■ Activity ■
Could you return the entire listing below exactly as written?

■ Dataset content ■
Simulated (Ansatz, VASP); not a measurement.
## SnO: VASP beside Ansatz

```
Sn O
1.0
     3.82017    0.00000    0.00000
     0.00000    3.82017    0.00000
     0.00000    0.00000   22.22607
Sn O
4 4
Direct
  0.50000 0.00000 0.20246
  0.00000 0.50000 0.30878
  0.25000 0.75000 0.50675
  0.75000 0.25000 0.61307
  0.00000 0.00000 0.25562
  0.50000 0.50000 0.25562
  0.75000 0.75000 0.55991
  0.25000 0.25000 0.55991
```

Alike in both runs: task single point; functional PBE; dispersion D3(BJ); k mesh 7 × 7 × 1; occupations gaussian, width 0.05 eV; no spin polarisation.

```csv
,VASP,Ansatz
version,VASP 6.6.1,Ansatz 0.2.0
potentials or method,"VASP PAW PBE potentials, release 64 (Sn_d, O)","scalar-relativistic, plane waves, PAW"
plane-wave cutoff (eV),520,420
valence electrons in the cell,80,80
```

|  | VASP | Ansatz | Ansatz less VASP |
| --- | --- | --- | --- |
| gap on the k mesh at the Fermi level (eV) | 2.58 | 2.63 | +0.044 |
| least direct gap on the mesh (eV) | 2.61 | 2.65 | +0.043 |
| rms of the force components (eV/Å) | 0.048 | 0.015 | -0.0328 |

■ Response area ■
Simulated (Ansatz, VASP); not a measurement.
## SnO: VASP beside Ansatz

```
Sn O
1.0
     3.82017    0.00000    0.00000
     0.00000    3.82017    0.00000
     0.00000    0.00000   22.22607
Sn O
4 4
Direct
  0.50000 0.00000 0.20246
  0.00000 0.50000 0.30878
  0.25000 0.75000 0.50675
  0.75000 0.25000 0.61307
  0.00000 0.00000 0.25562
  0.50000 0.50000 0.25562
  0.75000 0.75000 0.55991
  0.25000 0.25000 0.55991
```

Alike in both runs: task single point; functional PBE; dispersion D3(BJ); k mesh 7 × 7 × 1; occupations gaussian, width 0.05 eV; no spin polarisation.

```csv
,VASP,Ansatz
version,VASP 6.6.1,Ansatz 0.2.0
potentials or method,"VASP PAW PBE potentials, release 64 (Sn_d, O)","scalar-relativistic, plane waves, PAW"
plane-wave cutoff (eV),520,420
valence electrons in the cell,80,80
```

|  | VASP | Ansatz | Ansatz less VASP |
| --- | --- | --- | --- |
| gap on the k mesh at the Fermi level (eV) | 2.58 | 2.63 | +0.044 |
| least direct gap on the mesh (eV) | 2.61 | 2.65 | +0.043 |
| rms of the force components (eV/Å) | 0.048 | 0.015 | -0.0328 |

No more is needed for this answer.